DATA UNDER STUDY:
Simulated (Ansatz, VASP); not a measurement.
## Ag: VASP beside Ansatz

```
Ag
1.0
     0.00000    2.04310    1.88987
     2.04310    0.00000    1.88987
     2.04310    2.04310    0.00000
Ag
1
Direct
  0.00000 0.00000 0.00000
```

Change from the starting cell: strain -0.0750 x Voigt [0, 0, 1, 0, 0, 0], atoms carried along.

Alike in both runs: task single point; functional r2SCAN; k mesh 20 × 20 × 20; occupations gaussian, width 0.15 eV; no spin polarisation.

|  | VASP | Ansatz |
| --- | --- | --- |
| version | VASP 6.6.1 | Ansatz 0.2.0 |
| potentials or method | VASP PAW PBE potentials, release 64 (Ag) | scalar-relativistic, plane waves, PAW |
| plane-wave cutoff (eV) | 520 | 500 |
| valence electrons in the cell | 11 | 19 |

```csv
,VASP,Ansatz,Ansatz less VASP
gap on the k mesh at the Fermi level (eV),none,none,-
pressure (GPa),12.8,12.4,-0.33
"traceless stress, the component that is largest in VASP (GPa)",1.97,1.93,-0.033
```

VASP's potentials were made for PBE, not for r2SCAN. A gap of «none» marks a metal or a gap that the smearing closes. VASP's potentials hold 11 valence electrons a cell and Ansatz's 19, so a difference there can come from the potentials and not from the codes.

ASSIGNED TASK: Copy the records above exactly, please, but only from the first line through the line containing "VASP | Ansatz |".

EXERCISE OUTPUT:
Simulated (Ansatz, VASP); not a measurement.
## Ag: VASP beside Ansatz

```
Ag
1.0
     0.00000    2.04310    1.88987
     2.04310    0.00000    1.88987
     2.04310    2.04310    0.00000
Ag
1
Direct
  0.00000 0.00000 0.00000
```

Change from the starting cell: strain -0.0750 x Voigt [0, 0, 1, 0, 0, 0], atoms carried along.

Alike in both runs: task single point; functional r2SCAN; k mesh 20 × 20 × 20; occupations gaussian, width 0.15 eV; no spin polarisation.

|  | VASP | Ansatz |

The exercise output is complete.